:: BRIEF ::
Would you print every entry exactly as it appears?

:: GIVEN INFORMATION ::
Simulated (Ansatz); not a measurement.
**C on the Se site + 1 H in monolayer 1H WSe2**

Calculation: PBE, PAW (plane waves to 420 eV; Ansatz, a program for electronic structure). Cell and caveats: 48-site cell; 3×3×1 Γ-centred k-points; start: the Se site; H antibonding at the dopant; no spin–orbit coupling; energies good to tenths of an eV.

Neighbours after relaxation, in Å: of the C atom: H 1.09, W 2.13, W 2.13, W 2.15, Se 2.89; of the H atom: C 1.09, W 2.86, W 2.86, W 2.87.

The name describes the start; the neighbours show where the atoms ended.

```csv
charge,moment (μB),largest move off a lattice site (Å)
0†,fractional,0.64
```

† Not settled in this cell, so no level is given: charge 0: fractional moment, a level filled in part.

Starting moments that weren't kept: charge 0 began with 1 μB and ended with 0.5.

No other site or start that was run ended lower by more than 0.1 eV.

:: TASK ANSWER ::
Simulated (Ansatz); not a measurement.
**C on the Se site + 1 H in monolayer 1H WSe2**

Calculation: PBE, PAW (plane waves to 420 eV; Ansatz, a program for electronic structure). Cell and caveats: 48-site cell; 3×3×1 Γ-centred k-points; start: the Se site; H antibonding at the dopant; no spin–orbit coupling; energies good to tenths of an eV.

Neighbours after relaxation, in Å: of the C atom: H 1.09, W 2.13, W 2.13, W 2.15, Se 2.89; of the H atom: C 1.09, W 2.86, W 2.86, W 2.87.

The name describes the start; the neighbours show where the atoms ended.

```csv
charge,moment (μB),largest move off a lattice site (Å)
0†,fractional,0.64
```

† Not settled in this cell, so no level is given: charge 0: fractional moment, a level filled in part.

Starting moments that weren't kept: charge 0 began with 1 μB and ended with 0.5.

No other site or start that was run ended lower by more than 0.1 eV.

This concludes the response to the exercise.